-- Required action --
Find the line containing "Ansatz relaxed the" in the listing below. Repeat it exactly, along with each following line up to and including the one containing "waves, PAW |".

(Beginning of Given records)

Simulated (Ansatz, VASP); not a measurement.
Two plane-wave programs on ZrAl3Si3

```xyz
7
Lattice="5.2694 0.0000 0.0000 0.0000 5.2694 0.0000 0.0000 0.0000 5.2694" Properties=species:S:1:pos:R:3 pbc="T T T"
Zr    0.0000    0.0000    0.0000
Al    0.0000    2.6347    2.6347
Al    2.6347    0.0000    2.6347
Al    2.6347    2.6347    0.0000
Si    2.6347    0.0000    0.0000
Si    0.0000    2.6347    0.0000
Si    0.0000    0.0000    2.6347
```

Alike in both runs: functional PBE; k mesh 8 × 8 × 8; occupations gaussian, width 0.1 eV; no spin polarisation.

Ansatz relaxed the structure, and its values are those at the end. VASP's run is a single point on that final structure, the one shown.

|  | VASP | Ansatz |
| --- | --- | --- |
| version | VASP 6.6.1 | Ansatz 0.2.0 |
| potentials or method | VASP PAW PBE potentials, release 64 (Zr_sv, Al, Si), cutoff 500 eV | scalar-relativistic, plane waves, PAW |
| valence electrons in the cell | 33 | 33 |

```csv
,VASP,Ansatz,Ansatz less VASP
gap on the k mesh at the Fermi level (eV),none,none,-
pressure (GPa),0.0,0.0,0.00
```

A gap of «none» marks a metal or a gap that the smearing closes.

(End of Given records)

-- Response area --
Ansatz relaxed the structure, and its values are those at the end. VASP's run is a single point on that final structure, the one shown.

|  | VASP | Ansatz |
| --- | --- | --- |
| version | VASP 6.6.1 | Ansatz 0.2.0 |
| potentials or method | VASP PAW PBE potentials, release 64 (Zr_sv, Al, Si), cutoff 500 eV | scalar-relativistic, plane waves, PAW |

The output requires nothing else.